:: DATA EXTRACT ::

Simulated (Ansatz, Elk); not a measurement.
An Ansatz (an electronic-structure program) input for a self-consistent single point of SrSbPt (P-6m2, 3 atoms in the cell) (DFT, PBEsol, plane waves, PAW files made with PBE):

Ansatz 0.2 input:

:::

REQUIREMENT:
The answer should consist of all the lines above, retyped exactly.

TASK OUTPUT:
Simulated (Ansatz, Elk); not a measurement.
An Ansatz (an electronic-structure program) input for a self-consistent single point of SrSbPt (P-6m2, 3 atoms in the cell) (DFT, PBEsol, plane waves, PAW files made with PBE):

Ansatz 0.2 input:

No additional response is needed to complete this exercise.